ACTION ITEM: From the records below, print exactly the lines starting at the one containing "### 1 The system as given" and ending at the one containing "One launch serves", ends included, and nothing else.

INFORMATION:
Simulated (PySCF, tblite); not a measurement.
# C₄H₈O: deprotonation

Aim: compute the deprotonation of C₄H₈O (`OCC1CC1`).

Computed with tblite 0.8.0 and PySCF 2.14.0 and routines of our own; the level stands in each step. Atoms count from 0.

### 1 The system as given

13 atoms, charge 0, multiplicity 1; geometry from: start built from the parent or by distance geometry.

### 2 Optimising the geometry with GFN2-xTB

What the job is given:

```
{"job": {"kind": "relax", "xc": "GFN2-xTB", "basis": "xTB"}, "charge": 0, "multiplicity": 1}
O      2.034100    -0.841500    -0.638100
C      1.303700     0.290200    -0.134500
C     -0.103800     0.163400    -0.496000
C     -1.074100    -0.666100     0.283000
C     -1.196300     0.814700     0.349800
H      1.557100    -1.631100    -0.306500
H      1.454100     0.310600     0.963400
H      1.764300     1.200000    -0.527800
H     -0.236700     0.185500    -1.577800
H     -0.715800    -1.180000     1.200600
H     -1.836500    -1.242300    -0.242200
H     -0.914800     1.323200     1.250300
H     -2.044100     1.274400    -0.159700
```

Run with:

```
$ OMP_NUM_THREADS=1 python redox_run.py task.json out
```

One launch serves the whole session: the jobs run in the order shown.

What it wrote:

WRITTEN RESPONSE:
### 1 The system as given

13 atoms, charge 0, multiplicity 1; geometry from: start built from the parent or by distance geometry.

### 2 Optimising the geometry with GFN2-xTB

What the job is given:

```
{"job": {"kind": "relax", "xc": "GFN2-xTB", "basis": "xTB"}, "charge": 0, "multiplicity": 1}
O      2.034100    -0.841500    -0.638100
C      1.303700     0.290200    -0.134500
C     -0.103800     0.163400    -0.496000
C     -1.074100    -0.666100     0.283000
C     -1.196300     0.814700     0.349800
H      1.557100    -1.631100    -0.306500
H      1.454100     0.310600     0.963400
H      1.764300     1.200000    -0.527800
H     -0.236700     0.185500    -1.577800
H     -0.715800    -1.180000     1.200600
H     -1.836500    -1.242300    -0.242200
H     -0.914800     1.323200     1.250300
H     -2.044100     1.274400    -0.159700
```

Run with:

```
$ OMP_NUM_THREADS=1 python redox_run.py task.json out
```

One launch serves the whole session: the jobs run in the order shown.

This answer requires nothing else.